* **INFORMATION PROVIDED**:
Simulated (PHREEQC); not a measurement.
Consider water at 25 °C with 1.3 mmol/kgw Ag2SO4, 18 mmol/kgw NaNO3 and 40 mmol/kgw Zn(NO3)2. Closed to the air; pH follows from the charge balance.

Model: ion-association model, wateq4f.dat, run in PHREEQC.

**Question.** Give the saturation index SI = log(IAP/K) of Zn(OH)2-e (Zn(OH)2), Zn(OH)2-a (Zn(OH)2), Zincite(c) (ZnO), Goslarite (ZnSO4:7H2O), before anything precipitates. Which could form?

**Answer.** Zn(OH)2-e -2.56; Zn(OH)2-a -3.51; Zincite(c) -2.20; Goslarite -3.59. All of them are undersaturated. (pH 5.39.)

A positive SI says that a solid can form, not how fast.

* **ACTIVITY**: Give back exactly the lines of the listing above that run from the line with "Which could form?" to the line with "undersaturated. (pH 5.39.)", inclusive.

* **RESPONSE BOX**:
**Question.** Give the saturation index SI = log(IAP/K) of Zn(OH)2-e (Zn(OH)2), Zn(OH)2-a (Zn(OH)2), Zincite(c) (ZnO), Goslarite (ZnSO4:7H2O), before anything precipitates. Which could form?

**Answer.** Zn(OH)2-e -2.56; Zn(OH)2-a -3.51; Zincite(c) -2.20; Goslarite -3.59. All of them are undersaturated. (pH 5.39.)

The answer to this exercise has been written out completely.